Start of Block
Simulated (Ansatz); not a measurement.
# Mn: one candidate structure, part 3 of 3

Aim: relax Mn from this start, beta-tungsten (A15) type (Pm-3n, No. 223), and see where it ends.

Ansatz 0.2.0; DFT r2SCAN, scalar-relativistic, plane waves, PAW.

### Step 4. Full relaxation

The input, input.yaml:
End of Block

* **EXERCISE**:
Could you retype the entire listing exactly?

* **RESPONSE**:
Simulated (Ansatz); not a measurement.
# Mn: one candidate structure, part 3 of 3

Aim: relax Mn from this start, beta-tungsten (A15) type (Pm-3n, No. 223), and see where it ends.

Ansatz 0.2.0; DFT r2SCAN, scalar-relativistic, plane waves, PAW.

### Step 4. Full relaxation

The input, input.yaml:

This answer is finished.